> Requirement
Set down the listing again, word for word.

-----

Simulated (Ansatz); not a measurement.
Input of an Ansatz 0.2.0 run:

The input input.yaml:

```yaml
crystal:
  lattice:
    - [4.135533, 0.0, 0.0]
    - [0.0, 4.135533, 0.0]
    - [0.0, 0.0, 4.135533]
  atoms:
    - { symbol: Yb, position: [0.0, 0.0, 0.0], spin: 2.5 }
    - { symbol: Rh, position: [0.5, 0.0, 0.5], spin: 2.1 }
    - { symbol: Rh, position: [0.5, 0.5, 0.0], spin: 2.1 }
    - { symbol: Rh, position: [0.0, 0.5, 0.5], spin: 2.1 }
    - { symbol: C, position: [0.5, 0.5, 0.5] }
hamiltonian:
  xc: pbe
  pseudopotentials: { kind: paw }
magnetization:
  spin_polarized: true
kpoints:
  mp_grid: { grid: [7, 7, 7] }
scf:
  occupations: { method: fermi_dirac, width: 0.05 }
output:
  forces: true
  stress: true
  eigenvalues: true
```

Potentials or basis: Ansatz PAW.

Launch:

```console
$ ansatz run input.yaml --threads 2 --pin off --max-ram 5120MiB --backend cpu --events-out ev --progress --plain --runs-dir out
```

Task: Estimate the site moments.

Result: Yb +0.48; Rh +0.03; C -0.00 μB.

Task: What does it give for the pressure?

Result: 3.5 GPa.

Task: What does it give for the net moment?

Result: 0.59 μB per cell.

-----

> Expected answer
Simulated (Ansatz); not a measurement.
Input of an Ansatz 0.2.0 run:

The input input.yaml:

```yaml
crystal:
  lattice:
    - [4.135533, 0.0, 0.0]
    - [0.0, 4.135533, 0.0]
    - [0.0, 0.0, 4.135533]
  atoms:
    - { symbol: Yb, position: [0.0, 0.0, 0.0], spin: 2.5 }
    - { symbol: Rh, position: [0.5, 0.0, 0.5], spin: 2.1 }
    - { symbol: Rh, position: [0.5, 0.5, 0.0], spin: 2.1 }
    - { symbol: Rh, position: [0.0, 0.5, 0.5], spin: 2.1 }
    - { symbol: C, position: [0.5, 0.5, 0.5] }
hamiltonian:
  xc: pbe
  pseudopotentials: { kind: paw }
magnetization:
  spin_polarized: true
kpoints:
  mp_grid: { grid: [7, 7, 7] }
scf:
  occupations: { method: fermi_dirac, width: 0.05 }
output:
  forces: true
  stress: true
  eigenvalues: true
```

Potentials or basis: Ansatz PAW.

Launch:

```console
$ ansatz run input.yaml --threads 2 --pin off --max-ram 5120MiB --backend cpu --events-out ev --progress --plain --runs-dir out
```

Task: Estimate the site moments.

Result: Yb +0.48; Rh +0.03; C -0.00 μB.

Task: What does it give for the pressure?

Result: 3.5 GPa.

Task: What does it give for the net moment?

Result: 0.59 μB per cell.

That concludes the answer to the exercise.